*Work request:* The lines from the start of the data up to and including the one with "levels or steps)" should be returned exactly, and nothing else.

── Supplied information ──
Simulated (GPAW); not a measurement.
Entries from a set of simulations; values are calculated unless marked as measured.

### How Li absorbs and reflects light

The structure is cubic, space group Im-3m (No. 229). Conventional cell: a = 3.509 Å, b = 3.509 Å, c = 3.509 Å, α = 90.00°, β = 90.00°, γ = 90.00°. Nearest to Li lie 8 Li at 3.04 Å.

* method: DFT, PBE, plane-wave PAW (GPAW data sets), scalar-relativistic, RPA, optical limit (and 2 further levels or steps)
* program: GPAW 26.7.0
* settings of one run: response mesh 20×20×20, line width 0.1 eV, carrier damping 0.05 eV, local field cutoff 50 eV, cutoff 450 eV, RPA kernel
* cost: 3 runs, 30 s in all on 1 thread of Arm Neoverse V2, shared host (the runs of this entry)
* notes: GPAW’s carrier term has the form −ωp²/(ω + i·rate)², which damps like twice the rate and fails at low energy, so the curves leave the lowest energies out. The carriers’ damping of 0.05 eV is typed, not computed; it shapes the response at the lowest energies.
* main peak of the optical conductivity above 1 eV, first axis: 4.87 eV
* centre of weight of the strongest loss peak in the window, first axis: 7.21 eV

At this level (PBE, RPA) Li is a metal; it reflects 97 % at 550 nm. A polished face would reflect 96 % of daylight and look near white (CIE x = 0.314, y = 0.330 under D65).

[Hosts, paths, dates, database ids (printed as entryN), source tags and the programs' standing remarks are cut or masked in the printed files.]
───

*Worked solution:*
Simulated (GPAW); not a measurement.
Entries from a set of simulations; values are calculated unless marked as measured.

### How Li absorbs and reflects light

The structure is cubic, space group Im-3m (No. 229). Conventional cell: a = 3.509 Å, b = 3.509 Å, c = 3.509 Å, α = 90.00°, β = 90.00°, γ = 90.00°. Nearest to Li lie 8 Li at 3.04 Å.

* method: DFT, PBE, plane-wave PAW (GPAW data sets), scalar-relativistic, RPA, optical limit (and 2 further levels or steps)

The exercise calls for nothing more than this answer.